Work request ->
Take every entry below and copy it out word for word.

Material shown ->
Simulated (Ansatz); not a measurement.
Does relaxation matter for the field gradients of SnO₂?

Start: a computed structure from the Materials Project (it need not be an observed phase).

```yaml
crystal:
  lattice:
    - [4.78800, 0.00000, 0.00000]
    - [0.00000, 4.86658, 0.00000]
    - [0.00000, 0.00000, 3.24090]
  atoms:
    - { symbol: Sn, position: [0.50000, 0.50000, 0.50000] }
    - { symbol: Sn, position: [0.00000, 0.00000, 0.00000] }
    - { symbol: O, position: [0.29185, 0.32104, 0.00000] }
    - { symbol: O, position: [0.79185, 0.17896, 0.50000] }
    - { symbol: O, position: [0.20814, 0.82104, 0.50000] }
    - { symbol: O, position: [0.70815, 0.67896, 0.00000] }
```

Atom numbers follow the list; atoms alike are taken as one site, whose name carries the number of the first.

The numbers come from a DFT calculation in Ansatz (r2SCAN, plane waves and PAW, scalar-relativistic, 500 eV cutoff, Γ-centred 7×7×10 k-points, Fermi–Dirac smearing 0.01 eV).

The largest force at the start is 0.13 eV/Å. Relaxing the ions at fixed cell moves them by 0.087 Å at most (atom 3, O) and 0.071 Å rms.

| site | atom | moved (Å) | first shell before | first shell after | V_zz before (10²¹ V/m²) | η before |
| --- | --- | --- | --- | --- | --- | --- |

Answer section ->
Simulated (Ansatz); not a measurement.
Does relaxation matter for the field gradients of SnO₂?

Start: a computed structure from the Materials Project (it need not be an observed phase).

```yaml
crystal:
  lattice:
    - [4.78800, 0.00000, 0.00000]
    - [0.00000, 4.86658, 0.00000]
    - [0.00000, 0.00000, 3.24090]
  atoms:
    - { symbol: Sn, position: [0.50000, 0.50000, 0.50000] }
    - { symbol: Sn, position: [0.00000, 0.00000, 0.00000] }
    - { symbol: O, position: [0.29185, 0.32104, 0.00000] }
    - { symbol: O, position: [0.79185, 0.17896, 0.50000] }
    - { symbol: O, position: [0.20814, 0.82104, 0.50000] }
    - { symbol: O, position: [0.70815, 0.67896, 0.00000] }
```

Atom numbers follow the list; atoms alike are taken as one site, whose name carries the number of the first.

The numbers come from a DFT calculation in Ansatz (r2SCAN, plane waves and PAW, scalar-relativistic, 500 eV cutoff, Γ-centred 7×7×10 k-points, Fermi–Dirac smearing 0.01 eV).

The largest force at the start is 0.13 eV/Å. Relaxing the ions at fixed cell moves them by 0.087 Å at most (atom 3, O) and 0.071 Å rms.

| site | atom | moved (Å) | first shell before | first shell after | V_zz before (10²¹ V/m²) | η before |
| --- | --- | --- | --- | --- | --- | --- |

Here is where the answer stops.